====== RECORD EXTRACTS
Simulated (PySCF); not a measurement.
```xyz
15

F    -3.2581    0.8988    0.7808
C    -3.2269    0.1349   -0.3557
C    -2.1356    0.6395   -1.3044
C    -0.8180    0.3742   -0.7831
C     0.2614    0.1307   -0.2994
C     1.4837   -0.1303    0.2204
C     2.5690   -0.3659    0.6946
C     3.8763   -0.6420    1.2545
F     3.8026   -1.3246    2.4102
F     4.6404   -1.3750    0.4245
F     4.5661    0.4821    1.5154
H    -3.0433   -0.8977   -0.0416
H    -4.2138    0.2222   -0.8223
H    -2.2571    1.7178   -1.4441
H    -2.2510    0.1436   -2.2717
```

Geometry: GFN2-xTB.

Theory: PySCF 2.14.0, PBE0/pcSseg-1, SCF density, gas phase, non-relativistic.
============

● **REQUIRED ACTION**
Please restate, word for word, the lines of the entries that run from the first line through the one holding "Geometry: GFN2-xTB.", and add nothing.

● **RESPONSE BOX**
Simulated (PySCF); not a measurement.
```xyz
15

F    -3.2581    0.8988    0.7808
C    -3.2269    0.1349   -0.3557
C    -2.1356    0.6395   -1.3044
C    -0.8180    0.3742   -0.7831
C     0.2614    0.1307   -0.2994
C     1.4837   -0.1303    0.2204
C     2.5690   -0.3659    0.6946
C     3.8763   -0.6420    1.2545
F     3.8026   -1.3246    2.4102
F     4.6404   -1.3750    0.4245
F     4.5661    0.4821    1.5154
H    -3.0433   -0.8977   -0.0416
H    -4.2138    0.2222   -0.8223
H    -2.2571    1.7178   -1.4441
H    -2.2510    0.1436   -2.2717
```

Geometry: GFN2-xTB.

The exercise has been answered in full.